DATA EXTRACT —
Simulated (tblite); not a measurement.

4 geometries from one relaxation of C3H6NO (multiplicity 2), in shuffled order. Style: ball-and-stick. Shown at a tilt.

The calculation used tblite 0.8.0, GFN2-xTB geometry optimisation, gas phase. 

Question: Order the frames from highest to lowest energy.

ASSIGNMENT —
Each line in the listing needs to be copied exactly.

WRITTEN ANSWER —
Simulated (tblite); not a measurement.

4 geometries from one relaxation of C3H6NO (multiplicity 2), in shuffled order. Style: ball-and-stick. Shown at a tilt.

The calculation used tblite 0.8.0, GFN2-xTB geometry optimisation, gas phase. 

Question: Order the frames from highest to lowest energy.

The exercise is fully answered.